Your job with the data below is to output exactly the lines from the one holding "How far do the" down to the one holding "## Step 1: Set-up", both included, and no others.

*** Begin section ***

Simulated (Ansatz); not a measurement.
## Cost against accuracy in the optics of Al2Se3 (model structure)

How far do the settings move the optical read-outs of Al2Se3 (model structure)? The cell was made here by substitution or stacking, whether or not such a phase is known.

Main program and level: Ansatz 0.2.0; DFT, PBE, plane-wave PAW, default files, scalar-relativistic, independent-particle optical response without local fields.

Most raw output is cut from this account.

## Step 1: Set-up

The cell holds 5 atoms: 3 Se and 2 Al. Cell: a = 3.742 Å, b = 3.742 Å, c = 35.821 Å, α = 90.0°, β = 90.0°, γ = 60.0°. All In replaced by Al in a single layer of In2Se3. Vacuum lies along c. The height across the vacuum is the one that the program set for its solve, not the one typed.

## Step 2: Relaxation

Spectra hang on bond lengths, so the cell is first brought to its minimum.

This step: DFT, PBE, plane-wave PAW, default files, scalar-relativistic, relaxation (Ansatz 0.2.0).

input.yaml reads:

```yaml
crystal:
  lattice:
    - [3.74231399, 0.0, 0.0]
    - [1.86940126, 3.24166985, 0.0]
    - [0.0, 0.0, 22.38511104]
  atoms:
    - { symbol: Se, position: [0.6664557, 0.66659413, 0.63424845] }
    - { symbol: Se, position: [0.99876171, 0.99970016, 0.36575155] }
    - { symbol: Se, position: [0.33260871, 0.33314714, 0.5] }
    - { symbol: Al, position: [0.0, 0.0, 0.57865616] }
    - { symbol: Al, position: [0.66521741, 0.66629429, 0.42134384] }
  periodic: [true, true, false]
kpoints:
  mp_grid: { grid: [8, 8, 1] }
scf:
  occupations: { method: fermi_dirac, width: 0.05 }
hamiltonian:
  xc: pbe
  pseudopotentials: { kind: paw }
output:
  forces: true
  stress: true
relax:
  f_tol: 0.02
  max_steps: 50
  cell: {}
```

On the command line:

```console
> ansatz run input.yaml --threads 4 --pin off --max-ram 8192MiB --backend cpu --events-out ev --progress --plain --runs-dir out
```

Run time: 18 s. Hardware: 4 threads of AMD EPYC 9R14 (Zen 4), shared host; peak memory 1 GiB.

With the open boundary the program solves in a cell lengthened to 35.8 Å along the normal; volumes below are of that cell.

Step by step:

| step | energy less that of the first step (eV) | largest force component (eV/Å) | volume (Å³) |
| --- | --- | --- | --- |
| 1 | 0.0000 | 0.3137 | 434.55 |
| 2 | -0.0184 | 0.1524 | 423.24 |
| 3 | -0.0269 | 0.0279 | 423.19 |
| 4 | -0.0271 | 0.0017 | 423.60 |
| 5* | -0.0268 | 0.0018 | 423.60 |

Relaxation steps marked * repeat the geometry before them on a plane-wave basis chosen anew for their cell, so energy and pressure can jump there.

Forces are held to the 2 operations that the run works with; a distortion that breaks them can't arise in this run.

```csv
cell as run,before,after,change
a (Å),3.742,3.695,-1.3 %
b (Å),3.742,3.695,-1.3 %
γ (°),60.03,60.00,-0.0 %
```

*** End section ***

### Expected answer
How far do the settings move the optical read-outs of Al2Se3 (model structure)? The cell was made here by substitution or stacking, whether or not such a phase is known.

Main program and level: Ansatz 0.2.0; DFT, PBE, plane-wave PAW, default files, scalar-relativistic, independent-particle optical response without local fields.

Most raw output is cut from this account.

## Step 1: Set-up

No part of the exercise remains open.